Exercise: The lines to extract run from the first line of the entries through the line that contains "# Molecular dynamics"; reproduce exactly those lines and no others.

--- Material supplied Enclosed Below ---

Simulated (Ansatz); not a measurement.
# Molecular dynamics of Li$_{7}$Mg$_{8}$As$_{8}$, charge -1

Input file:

--- End of Enclosed Material supplied ---

Solution:
Simulated (Ansatz); not a measurement.
# Molecular dynamics of Li$_{7}$Mg$_{8}$As$_{8}$, charge -1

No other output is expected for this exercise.